* **Assigned task**
Begin at the top of the listing below. Write each line out exactly, ending with the line that holds "Output of the".

* **Data for analysis**
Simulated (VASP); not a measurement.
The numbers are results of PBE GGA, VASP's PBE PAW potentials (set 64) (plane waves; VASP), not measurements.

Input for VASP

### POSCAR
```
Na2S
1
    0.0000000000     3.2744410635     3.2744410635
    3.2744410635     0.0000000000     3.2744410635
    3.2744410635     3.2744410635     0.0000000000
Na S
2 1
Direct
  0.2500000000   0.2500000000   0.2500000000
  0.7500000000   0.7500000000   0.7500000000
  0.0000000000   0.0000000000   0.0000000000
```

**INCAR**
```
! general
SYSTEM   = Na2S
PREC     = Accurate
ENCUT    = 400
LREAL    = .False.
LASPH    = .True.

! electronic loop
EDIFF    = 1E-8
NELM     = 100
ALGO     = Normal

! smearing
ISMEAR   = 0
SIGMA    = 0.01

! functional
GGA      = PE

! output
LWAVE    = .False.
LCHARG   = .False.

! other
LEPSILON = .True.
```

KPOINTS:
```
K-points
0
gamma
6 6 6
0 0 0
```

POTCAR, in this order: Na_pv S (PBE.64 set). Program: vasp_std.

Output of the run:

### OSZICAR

* **Exercise answer**
Simulated (VASP); not a measurement.
The numbers are results of PBE GGA, VASP's PBE PAW potentials (set 64) (plane waves; VASP), not measurements.

Input for VASP

### POSCAR
```
Na2S
1
    0.0000000000     3.2744410635     3.2744410635
    3.2744410635     0.0000000000     3.2744410635
    3.2744410635     3.2744410635     0.0000000000
Na S
2 1
Direct
  0.2500000000   0.2500000000   0.2500000000
  0.7500000000   0.7500000000   0.7500000000
  0.0000000000   0.0000000000   0.0000000000
```

**INCAR**
```
! general
SYSTEM   = Na2S
PREC     = Accurate
ENCUT    = 400
LREAL    = .False.
LASPH    = .True.

! electronic loop
EDIFF    = 1E-8
NELM     = 100
ALGO     = Normal

! smearing
ISMEAR   = 0
SIGMA    = 0.01

! functional
GGA      = PE

! output
LWAVE    = .False.
LCHARG   = .False.

! other
LEPSILON = .True.
```

KPOINTS:
```
K-points
0
gamma
6 6 6
0 0 0
```

POTCAR, in this order: Na_pv S (PBE.64 set). Program: vasp_std.

Output of the run:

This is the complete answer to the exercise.